WORK REQUEST
Copy out the data line by line exactly, from its start to the line bearing "## 1. Starting point", inclusive.

# # # #

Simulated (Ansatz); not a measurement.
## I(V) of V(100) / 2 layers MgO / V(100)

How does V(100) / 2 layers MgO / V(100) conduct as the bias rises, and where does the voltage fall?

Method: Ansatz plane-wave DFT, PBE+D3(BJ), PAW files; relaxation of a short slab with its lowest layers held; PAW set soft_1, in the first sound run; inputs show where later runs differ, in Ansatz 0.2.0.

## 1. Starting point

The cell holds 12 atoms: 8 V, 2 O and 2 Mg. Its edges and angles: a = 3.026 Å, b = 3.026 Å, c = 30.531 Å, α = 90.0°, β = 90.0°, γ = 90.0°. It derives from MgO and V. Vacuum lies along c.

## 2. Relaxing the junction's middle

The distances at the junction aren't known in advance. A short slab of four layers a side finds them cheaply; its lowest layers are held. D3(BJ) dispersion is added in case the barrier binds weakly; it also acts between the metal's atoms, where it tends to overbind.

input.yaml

# # # #

WRITTEN ANSWER
Simulated (Ansatz); not a measurement.
## I(V) of V(100) / 2 layers MgO / V(100)

How does V(100) / 2 layers MgO / V(100) conduct as the bias rises, and where does the voltage fall?

Method: Ansatz plane-wave DFT, PBE+D3(BJ), PAW files; relaxation of a short slab with its lowest layers held; PAW set soft_1, in the first sound run; inputs show where later runs differ, in Ansatz 0.2.0.

## 1. Starting point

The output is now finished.